[Opening Material supplied section]

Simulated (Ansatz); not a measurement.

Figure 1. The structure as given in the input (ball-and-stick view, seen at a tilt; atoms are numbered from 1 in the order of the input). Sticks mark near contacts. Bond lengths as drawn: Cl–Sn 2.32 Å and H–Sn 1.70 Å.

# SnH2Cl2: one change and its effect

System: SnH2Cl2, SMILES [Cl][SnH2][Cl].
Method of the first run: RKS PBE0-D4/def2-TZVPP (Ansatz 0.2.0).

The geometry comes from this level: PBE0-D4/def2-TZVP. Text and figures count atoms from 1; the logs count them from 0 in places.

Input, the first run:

[Closing Material supplied section]

▶ _Exercise_
Whole listing, every line: reproduce it exactly.

▶ _Task answer_
Simulated (Ansatz); not a measurement.

Figure 1. The structure as given in the input (ball-and-stick view, seen at a tilt; atoms are numbered from 1 in the order of the input). Sticks mark near contacts. Bond lengths as drawn: Cl–Sn 2.32 Å and H–Sn 1.70 Å.

# SnH2Cl2: one change and its effect

System: SnH2Cl2, SMILES [Cl][SnH2][Cl].
Method of the first run: RKS PBE0-D4/def2-TZVPP (Ansatz 0.2.0).

The geometry comes from this level: PBE0-D4/def2-TZVP. Text and figures count atoms from 1; the logs count them from 0 in places.

Input, the first run:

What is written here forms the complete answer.